__INFORMATION__
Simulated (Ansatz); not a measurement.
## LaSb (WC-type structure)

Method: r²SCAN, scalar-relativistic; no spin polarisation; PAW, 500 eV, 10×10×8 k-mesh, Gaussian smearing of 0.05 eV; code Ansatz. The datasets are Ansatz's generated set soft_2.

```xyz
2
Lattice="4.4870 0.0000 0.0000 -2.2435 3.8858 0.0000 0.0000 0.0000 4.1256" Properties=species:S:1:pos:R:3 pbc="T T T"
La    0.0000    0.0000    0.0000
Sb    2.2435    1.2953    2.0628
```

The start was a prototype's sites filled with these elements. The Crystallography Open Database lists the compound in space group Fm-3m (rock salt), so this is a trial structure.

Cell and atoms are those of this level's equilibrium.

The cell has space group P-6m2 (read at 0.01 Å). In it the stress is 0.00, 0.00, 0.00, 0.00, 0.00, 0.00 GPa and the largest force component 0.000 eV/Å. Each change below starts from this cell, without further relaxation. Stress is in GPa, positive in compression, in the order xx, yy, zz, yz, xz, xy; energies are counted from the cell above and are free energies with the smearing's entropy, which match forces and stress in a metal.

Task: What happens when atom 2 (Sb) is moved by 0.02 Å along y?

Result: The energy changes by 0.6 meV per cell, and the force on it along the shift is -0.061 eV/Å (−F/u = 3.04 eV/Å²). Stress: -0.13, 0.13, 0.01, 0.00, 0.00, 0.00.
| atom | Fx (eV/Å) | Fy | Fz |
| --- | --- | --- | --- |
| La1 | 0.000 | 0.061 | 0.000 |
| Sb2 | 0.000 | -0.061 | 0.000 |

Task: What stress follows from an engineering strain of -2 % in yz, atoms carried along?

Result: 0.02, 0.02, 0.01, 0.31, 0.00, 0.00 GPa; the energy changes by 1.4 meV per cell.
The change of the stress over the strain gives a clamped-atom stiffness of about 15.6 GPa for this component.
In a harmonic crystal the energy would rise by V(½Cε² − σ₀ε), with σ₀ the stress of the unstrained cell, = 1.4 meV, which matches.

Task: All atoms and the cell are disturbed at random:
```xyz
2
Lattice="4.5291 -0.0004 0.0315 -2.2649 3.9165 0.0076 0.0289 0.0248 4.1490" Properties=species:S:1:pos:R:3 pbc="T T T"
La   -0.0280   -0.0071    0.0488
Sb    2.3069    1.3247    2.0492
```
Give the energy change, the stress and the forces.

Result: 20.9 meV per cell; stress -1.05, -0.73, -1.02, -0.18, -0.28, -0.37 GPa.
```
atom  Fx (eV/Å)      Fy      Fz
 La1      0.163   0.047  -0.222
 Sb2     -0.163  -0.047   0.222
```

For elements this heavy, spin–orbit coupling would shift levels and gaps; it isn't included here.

__BRIEF__
Exactly the lines above from the one with "0.000 | 0.061 | 0.000 |" to the one with "In a harmonic", both included, are to be quoted; leave the rest out.

__WRITTEN RESPONSE__
| La1 | 0.000 | 0.061 | 0.000 |
| Sb2 | 0.000 | -0.061 | 0.000 |

Task: What stress follows from an engineering strain of -2 % in yz, atoms carried along?

Result: 0.02, 0.02, 0.01, 0.31, 0.00, 0.00 GPa; the energy changes by 1.4 meV per cell.
The change of the stress over the strain gives a clamped-atom stiffness of about 15.6 GPa for this component.
In a harmonic crystal the energy would rise by V(½Cε² − σ₀ε), with σ₀ the stress of the unstrained cell, = 1.4 meV, which matches.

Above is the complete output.